= Action item =
Exact reproduction of every entry is required.

= Excerpted records =
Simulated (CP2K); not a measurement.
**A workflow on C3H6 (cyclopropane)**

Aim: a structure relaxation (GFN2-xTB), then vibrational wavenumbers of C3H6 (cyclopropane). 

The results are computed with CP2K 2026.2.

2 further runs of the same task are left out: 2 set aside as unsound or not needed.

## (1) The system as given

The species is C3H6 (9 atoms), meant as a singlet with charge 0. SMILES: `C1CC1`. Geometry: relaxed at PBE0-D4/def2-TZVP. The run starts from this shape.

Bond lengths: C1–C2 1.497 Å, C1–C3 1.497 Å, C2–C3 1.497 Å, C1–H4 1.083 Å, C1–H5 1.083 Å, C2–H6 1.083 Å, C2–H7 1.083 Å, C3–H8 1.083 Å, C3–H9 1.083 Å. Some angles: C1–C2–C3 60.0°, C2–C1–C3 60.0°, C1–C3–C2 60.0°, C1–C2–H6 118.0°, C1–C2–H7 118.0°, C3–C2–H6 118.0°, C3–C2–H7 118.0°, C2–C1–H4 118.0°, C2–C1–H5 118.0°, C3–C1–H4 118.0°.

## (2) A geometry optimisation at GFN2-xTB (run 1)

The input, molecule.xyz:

= Exercise result =
Simulated (CP2K); not a measurement.
**A workflow on C3H6 (cyclopropane)**

Aim: a structure relaxation (GFN2-xTB), then vibrational wavenumbers of C3H6 (cyclopropane). 

The results are computed with CP2K 2026.2.

2 further runs of the same task are left out: 2 set aside as unsound or not needed.

## (1) The system as given

The species is C3H6 (9 atoms), meant as a singlet with charge 0. SMILES: `C1CC1`. Geometry: relaxed at PBE0-D4/def2-TZVP. The run starts from this shape.

Bond lengths: C1–C2 1.497 Å, C1–C3 1.497 Å, C2–C3 1.497 Å, C1–H4 1.083 Å, C1–H5 1.083 Å, C2–H6 1.083 Å, C2–H7 1.083 Å, C3–H8 1.083 Å, C3–H9 1.083 Å. Some angles: C1–C2–C3 60.0°, C2–C1–C3 60.0°, C1–C3–C2 60.0°, C1–C2–H6 118.0°, C1–C2–H7 118.0°, C3–C2–H6 118.0°, C3–C2–H7 118.0°, C2–C1–H4 118.0°, C2–C1–H5 118.0°, C3–C1–H4 118.0°.

## (2) A geometry optimisation at GFN2-xTB (run 1)

The input, molecule.xyz:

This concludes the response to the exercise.